INFORMATION GIVEN below:
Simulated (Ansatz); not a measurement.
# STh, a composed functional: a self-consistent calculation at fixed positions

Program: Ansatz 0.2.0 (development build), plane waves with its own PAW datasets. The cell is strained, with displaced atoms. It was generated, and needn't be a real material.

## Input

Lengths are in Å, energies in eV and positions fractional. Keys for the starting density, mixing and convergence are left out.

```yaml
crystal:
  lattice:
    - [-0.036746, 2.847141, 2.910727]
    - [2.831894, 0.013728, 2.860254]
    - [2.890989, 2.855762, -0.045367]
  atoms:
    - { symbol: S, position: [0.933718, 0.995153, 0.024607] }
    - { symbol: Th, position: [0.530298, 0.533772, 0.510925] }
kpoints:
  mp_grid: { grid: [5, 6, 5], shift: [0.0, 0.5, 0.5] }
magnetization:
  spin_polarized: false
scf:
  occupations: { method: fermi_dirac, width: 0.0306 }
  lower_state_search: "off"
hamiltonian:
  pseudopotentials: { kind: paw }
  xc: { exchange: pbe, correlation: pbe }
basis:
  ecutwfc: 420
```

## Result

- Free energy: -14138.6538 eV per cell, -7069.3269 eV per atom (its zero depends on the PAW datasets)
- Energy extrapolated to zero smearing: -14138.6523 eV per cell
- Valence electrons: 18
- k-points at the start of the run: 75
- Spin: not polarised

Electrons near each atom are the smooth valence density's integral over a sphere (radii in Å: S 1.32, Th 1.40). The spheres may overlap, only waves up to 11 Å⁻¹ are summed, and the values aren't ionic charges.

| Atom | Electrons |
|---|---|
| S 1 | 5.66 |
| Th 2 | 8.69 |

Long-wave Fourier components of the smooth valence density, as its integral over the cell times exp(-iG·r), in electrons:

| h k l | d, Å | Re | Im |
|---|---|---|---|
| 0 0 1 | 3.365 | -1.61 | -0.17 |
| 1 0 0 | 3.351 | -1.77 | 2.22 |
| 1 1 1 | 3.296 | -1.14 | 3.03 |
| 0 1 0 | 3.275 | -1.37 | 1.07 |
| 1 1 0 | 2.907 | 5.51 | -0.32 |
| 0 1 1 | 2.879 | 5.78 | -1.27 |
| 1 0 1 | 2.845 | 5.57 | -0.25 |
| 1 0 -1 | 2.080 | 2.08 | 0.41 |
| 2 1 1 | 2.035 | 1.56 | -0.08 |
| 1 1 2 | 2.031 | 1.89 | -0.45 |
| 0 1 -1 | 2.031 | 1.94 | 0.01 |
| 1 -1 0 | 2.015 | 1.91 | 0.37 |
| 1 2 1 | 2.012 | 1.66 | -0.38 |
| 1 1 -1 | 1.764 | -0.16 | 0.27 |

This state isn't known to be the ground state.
End of INFORMATION GIVEN.

# WORK TASK
Verbatim output is expected for the lines from the start of the data to the line in which "5.57 | -0.25 |" appears, both included.

# EXERCISE ANSWER
Simulated (Ansatz); not a measurement.
# STh, a composed functional: a self-consistent calculation at fixed positions

Program: Ansatz 0.2.0 (development build), plane waves with its own PAW datasets. The cell is strained, with displaced atoms. It was generated, and needn't be a real material.

## Input

Lengths are in Å, energies in eV and positions fractional. Keys for the starting density, mixing and convergence are left out.

```yaml
crystal:
  lattice:
    - [-0.036746, 2.847141, 2.910727]
    - [2.831894, 0.013728, 2.860254]
    - [2.890989, 2.855762, -0.045367]
  atoms:
    - { symbol: S, position: [0.933718, 0.995153, 0.024607] }
    - { symbol: Th, position: [0.530298, 0.533772, 0.510925] }
kpoints:
  mp_grid: { grid: [5, 6, 5], shift: [0.0, 0.5, 0.5] }
magnetization:
  spin_polarized: false
scf:
  occupations: { method: fermi_dirac, width: 0.0306 }
  lower_state_search: "off"
hamiltonian:
  pseudopotentials: { kind: paw }
  xc: { exchange: pbe, correlation: pbe }
basis:
  ecutwfc: 420
```

## Result

- Free energy: -14138.6538 eV per cell, -7069.3269 eV per atom (its zero depends on the PAW datasets)
- Energy extrapolated to zero smearing: -14138.6523 eV per cell
- Valence electrons: 18
- k-points at the start of the run: 75
- Spin: not polarised

Electrons near each atom are the smooth valence density's integral over a sphere (radii in Å: S 1.32, Th 1.40). The spheres may overlap, only waves up to 11 Å⁻¹ are summed, and the values aren't ionic charges.

| Atom | Electrons |
|---|---|
| S 1 | 5.66 |
| Th 2 | 8.69 |

Long-wave Fourier components of the smooth valence density, as its integral over the cell times exp(-iG·r), in electrons:

| h k l | d, Å | Re | Im |
|---|---|---|---|
| 0 0 1 | 3.365 | -1.61 | -0.17 |
| 1 0 0 | 3.351 | -1.77 | 2.22 |
| 1 1 1 | 3.296 | -1.14 | 3.03 |
| 0 1 0 | 3.275 | -1.37 | 1.07 |
| 1 1 0 | 2.907 | 5.51 | -0.32 |
| 0 1 1 | 2.879 | 5.78 | -1.27 |
| 1 0 1 | 2.845 | 5.57 | -0.25 |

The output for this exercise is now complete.